#### [GIVEN RECORDS]
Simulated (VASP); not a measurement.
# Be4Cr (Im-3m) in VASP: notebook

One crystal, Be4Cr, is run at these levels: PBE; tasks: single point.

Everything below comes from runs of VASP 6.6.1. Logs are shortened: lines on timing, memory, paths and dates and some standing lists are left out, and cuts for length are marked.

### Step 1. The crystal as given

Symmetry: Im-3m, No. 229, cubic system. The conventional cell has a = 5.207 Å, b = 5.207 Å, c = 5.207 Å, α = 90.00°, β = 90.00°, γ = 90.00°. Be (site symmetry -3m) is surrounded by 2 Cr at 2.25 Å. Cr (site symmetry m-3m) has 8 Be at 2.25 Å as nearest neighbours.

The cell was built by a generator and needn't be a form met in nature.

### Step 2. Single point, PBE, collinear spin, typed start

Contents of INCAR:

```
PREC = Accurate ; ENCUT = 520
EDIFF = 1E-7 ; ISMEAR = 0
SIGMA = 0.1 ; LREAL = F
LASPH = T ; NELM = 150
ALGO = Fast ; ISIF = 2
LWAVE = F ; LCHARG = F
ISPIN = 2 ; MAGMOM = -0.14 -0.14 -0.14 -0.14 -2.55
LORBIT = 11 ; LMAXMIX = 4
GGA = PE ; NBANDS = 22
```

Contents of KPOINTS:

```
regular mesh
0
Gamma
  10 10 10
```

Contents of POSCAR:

#### [REQUIRED ACTION]
Reproduce the material exactly. Every line must match.

#### [REPLY]
Simulated (VASP); not a measurement.
# Be4Cr (Im-3m) in VASP: notebook

One crystal, Be4Cr, is run at these levels: PBE; tasks: single point.

Everything below comes from runs of VASP 6.6.1. Logs are shortened: lines on timing, memory, paths and dates and some standing lists are left out, and cuts for length are marked.

### Step 1. The crystal as given

Symmetry: Im-3m, No. 229, cubic system. The conventional cell has a = 5.207 Å, b = 5.207 Å, c = 5.207 Å, α = 90.00°, β = 90.00°, γ = 90.00°. Be (site symmetry -3m) is surrounded by 2 Cr at 2.25 Å. Cr (site symmetry m-3m) has 8 Be at 2.25 Å as nearest neighbours.

The cell was built by a generator and needn't be a form met in nature.

### Step 2. Single point, PBE, collinear spin, typed start

Contents of INCAR:

```
PREC = Accurate ; ENCUT = 520
EDIFF = 1E-7 ; ISMEAR = 0
SIGMA = 0.1 ; LREAL = F
LASPH = T ; NELM = 150
ALGO = Fast ; ISIF = 2
LWAVE = F ; LCHARG = F
ISPIN = 2 ; MAGMOM = -0.14 -0.14 -0.14 -0.14 -2.55
LORBIT = 11 ; LMAXMIX = 4
GGA = PE ; NBANDS = 22
```

Contents of KPOINTS:

```
regular mesh
0
Gamma
  10 10 10
```

Contents of POSCAR:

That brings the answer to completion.